Supplied records:
= = = =

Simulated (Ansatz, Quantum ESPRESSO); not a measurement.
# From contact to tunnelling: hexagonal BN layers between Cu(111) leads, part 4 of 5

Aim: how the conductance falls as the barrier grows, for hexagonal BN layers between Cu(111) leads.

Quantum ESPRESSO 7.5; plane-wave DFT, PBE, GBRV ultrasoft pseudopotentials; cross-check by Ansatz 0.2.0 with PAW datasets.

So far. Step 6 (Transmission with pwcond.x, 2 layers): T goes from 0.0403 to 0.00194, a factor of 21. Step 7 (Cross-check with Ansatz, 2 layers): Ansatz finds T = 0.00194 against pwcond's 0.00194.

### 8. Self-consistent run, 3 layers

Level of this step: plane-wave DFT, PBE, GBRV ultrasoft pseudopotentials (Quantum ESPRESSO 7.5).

= = = =

Work order: Copy the full listing exactly.

Exercise solution:
Simulated (Ansatz, Quantum ESPRESSO); not a measurement.
# From contact to tunnelling: hexagonal BN layers between Cu(111) leads, part 4 of 5

Aim: how the conductance falls as the barrier grows, for hexagonal BN layers between Cu(111) leads.

Quantum ESPRESSO 7.5; plane-wave DFT, PBE, GBRV ultrasoft pseudopotentials; cross-check by Ansatz 0.2.0 with PAW datasets.

So far. Step 6 (Transmission with pwcond.x, 2 layers): T goes from 0.0403 to 0.00194, a factor of 21. Step 7 (Cross-check with Ansatz, 2 layers): Ansatz finds T = 0.00194 against pwcond's 0.00194.

### 8. Self-consistent run, 3 layers

Level of this step: plane-wave DFT, PBE, GBRV ultrasoft pseudopotentials (Quantum ESPRESSO 7.5).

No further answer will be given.